# [Given records]
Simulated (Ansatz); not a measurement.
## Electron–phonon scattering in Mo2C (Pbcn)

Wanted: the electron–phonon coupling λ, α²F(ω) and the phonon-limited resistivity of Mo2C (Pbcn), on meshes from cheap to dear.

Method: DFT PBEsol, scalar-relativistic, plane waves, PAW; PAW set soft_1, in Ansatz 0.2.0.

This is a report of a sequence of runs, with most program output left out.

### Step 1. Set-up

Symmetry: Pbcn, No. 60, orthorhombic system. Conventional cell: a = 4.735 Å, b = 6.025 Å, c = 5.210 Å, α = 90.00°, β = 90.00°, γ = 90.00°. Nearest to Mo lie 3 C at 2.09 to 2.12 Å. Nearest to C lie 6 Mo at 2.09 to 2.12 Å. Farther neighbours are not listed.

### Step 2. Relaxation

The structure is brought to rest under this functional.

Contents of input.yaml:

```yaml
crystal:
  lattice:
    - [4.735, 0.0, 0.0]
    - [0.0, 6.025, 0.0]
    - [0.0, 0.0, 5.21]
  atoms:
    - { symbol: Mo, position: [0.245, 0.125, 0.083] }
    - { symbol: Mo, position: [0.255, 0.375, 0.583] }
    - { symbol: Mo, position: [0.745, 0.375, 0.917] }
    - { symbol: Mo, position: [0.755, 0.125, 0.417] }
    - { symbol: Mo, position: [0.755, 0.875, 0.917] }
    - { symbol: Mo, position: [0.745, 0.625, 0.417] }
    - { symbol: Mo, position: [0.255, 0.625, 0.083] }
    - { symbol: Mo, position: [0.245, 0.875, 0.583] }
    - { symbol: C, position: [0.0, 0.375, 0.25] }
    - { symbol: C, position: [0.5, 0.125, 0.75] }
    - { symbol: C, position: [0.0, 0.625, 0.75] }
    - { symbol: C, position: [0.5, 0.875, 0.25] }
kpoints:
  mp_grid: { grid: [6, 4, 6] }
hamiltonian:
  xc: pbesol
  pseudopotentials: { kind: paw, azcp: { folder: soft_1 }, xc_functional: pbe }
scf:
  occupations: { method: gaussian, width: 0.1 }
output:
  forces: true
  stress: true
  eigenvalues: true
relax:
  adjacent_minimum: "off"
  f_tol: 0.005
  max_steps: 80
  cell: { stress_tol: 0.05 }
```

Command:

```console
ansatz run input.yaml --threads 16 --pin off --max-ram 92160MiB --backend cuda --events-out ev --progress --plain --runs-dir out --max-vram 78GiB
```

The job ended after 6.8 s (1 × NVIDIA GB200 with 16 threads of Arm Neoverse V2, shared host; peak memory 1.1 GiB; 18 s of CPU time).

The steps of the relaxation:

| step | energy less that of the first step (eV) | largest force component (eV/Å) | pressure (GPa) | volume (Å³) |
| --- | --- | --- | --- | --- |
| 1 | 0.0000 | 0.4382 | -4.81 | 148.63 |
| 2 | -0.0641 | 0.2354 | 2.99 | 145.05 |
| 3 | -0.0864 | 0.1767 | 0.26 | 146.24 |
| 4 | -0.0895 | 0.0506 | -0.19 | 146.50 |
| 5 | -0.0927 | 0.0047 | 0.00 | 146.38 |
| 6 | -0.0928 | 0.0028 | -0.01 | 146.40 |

# [Assignment]
All lines above from the one with "The steps of" to the one with "-0.19 | 146.50 |", inclusive, should be copied exactly, and no other lines.

# [Expected answer]
The steps of the relaxation:

| step | energy less that of the first step (eV) | largest force component (eV/Å) | pressure (GPa) | volume (Å³) |
| --- | --- | --- | --- | --- |
| 1 | 0.0000 | 0.4382 | -4.81 | 148.63 |
| 2 | -0.0641 | 0.2354 | 2.99 | 145.05 |
| 3 | -0.0864 | 0.1767 | 0.26 | 146.24 |
| 4 | -0.0895 | 0.0506 | -0.19 | 146.50 |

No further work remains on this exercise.